• • • • • • •

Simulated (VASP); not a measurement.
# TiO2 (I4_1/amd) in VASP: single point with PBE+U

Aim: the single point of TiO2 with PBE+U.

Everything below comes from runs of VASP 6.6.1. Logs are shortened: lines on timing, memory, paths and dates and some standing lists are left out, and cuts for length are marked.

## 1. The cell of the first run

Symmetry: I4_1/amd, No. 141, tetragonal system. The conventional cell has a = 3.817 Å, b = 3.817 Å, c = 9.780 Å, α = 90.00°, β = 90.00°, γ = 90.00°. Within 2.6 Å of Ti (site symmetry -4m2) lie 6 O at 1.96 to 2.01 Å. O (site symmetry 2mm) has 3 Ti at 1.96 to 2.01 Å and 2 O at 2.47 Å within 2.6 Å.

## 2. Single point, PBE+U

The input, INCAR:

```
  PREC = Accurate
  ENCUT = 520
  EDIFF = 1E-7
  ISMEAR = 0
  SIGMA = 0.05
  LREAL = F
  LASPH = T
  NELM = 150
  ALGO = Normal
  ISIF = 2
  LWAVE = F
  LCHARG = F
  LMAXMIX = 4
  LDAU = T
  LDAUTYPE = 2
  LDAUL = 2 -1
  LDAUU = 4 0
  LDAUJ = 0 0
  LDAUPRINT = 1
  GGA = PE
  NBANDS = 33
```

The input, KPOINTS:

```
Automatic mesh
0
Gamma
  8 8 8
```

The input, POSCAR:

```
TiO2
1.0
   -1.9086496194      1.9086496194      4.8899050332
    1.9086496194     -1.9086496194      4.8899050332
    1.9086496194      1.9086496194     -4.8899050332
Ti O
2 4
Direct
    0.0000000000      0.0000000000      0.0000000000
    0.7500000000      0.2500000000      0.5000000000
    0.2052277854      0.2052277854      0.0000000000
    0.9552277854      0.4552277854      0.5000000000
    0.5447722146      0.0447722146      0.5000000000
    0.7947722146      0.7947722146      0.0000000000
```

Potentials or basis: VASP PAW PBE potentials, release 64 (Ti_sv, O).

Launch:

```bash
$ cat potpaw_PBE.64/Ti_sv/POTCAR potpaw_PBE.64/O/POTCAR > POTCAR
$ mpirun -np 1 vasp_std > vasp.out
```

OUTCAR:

• • • • • • •

> [BRIEF]:
The reply should consist solely of the lines above from the one that has "# TiO2 (I4_1/amd)" through the one that has "Everything below comes", reproduced exactly.

> [EXERCISE RESULT]:
# TiO2 (I4_1/amd) in VASP: single point with PBE+U

Aim: the single point of TiO2 with PBE+U.

Everything below comes from runs of VASP 6.6.1. Logs are shortened: lines on timing, memory, paths and dates and some standing lists are left out, and cuts for length are marked.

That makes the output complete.